Quote every line from the top of the listing down to and including the line that contains "- Valence electrons: 32".

^^^^^^^^^^^^^^^^
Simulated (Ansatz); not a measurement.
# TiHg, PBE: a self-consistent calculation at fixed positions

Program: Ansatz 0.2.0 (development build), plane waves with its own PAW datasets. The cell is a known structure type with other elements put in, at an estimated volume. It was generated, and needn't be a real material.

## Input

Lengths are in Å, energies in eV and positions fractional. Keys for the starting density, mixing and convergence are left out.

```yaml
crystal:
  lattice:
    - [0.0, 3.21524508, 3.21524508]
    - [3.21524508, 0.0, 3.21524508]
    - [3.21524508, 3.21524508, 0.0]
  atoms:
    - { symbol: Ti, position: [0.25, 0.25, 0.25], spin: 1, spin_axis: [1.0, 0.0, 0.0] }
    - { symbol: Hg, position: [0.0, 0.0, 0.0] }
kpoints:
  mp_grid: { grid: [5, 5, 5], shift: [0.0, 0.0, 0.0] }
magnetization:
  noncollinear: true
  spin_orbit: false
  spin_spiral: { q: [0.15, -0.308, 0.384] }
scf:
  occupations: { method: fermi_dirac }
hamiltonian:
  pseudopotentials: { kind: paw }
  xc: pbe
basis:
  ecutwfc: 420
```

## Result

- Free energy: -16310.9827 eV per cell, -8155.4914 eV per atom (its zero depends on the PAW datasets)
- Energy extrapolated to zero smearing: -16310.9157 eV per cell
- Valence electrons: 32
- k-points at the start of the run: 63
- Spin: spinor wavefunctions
^^^^^^^^^^^^^^^^

_Task result_.
Simulated (Ansatz); not a measurement.
# TiHg, PBE: a self-consistent calculation at fixed positions

Program: Ansatz 0.2.0 (development build), plane waves with its own PAW datasets. The cell is a known structure type with other elements put in, at an estimated volume. It was generated, and needn't be a real material.

## Input

Lengths are in Å, energies in eV and positions fractional. Keys for the starting density, mixing and convergence are left out.

```yaml
crystal:
  lattice:
    - [0.0, 3.21524508, 3.21524508]
    - [3.21524508, 0.0, 3.21524508]
    - [3.21524508, 3.21524508, 0.0]
  atoms:
    - { symbol: Ti, position: [0.25, 0.25, 0.25], spin: 1, spin_axis: [1.0, 0.0, 0.0] }
    - { symbol: Hg, position: [0.0, 0.0, 0.0] }
kpoints:
  mp_grid: { grid: [5, 5, 5], shift: [0.0, 0.0, 0.0] }
magnetization:
  noncollinear: true
  spin_orbit: false
  spin_spiral: { q: [0.15, -0.308, 0.384] }
scf:
  occupations: { method: fermi_dirac }
hamiltonian:
  pseudopotentials: { kind: paw }
  xc: pbe
basis:
  ecutwfc: 420
```

## Result

- Free energy: -16310.9827 eV per cell, -8155.4914 eV per atom (its zero depends on the PAW datasets)
- Energy extrapolated to zero smearing: -16310.9157 eV per cell
- Valence electrons: 32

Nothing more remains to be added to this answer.